§ GIVEN INFORMATION
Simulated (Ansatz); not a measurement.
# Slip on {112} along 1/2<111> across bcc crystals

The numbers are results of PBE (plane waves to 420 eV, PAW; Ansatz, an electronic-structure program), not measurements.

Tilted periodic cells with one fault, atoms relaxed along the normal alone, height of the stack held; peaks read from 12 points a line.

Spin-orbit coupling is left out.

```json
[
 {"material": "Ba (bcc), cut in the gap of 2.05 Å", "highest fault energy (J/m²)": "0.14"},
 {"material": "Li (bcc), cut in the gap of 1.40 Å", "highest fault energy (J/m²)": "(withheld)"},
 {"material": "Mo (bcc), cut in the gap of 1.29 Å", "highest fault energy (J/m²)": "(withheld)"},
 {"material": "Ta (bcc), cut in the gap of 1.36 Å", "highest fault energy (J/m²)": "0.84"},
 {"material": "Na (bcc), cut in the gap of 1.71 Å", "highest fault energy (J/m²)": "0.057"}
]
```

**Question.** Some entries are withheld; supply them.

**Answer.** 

§ ASSIGNED TASK
Please repeat the listing above in full and exactly.

§ ANSWER AREA
Simulated (Ansatz); not a measurement.
# Slip on {112} along 1/2<111> across bcc crystals

The numbers are results of PBE (plane waves to 420 eV, PAW; Ansatz, an electronic-structure program), not measurements.

Tilted periodic cells with one fault, atoms relaxed along the normal alone, height of the stack held; peaks read from 12 points a line.

Spin-orbit coupling is left out.

```json
[
 {"material": "Ba (bcc), cut in the gap of 2.05 Å", "highest fault energy (J/m²)": "0.14"},
 {"material": "Li (bcc), cut in the gap of 1.40 Å", "highest fault energy (J/m²)": "(withheld)"},
 {"material": "Mo (bcc), cut in the gap of 1.29 Å", "highest fault energy (J/m²)": "(withheld)"},
 {"material": "Ta (bcc), cut in the gap of 1.36 Å", "highest fault energy (J/m²)": "0.84"},
 {"material": "Na (bcc), cut in the gap of 1.71 Å", "highest fault energy (J/m²)": "0.057"}
]
```

**Question.** Some entries are withheld; supply them.

**Answer.** 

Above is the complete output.